┌──

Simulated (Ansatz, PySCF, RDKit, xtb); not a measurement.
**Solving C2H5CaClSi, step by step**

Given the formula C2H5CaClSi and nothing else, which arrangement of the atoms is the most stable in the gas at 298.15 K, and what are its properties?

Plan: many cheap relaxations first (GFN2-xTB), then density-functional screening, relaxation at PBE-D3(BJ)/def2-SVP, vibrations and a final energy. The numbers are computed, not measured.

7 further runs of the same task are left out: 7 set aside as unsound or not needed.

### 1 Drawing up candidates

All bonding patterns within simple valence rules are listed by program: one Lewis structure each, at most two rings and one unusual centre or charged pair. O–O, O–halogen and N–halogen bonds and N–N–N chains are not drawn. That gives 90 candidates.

└──

Work task> Repeat exactly the lines of the data from the first one through the line with "Given the formula", both of them included.

Response area>
Simulated (Ansatz, PySCF, RDKit, xtb); not a measurement.
**Solving C2H5CaClSi, step by step**

Given the formula C2H5CaClSi and nothing else, which arrangement of the atoms is the most stable in the gas at 298.15 K, and what are its properties?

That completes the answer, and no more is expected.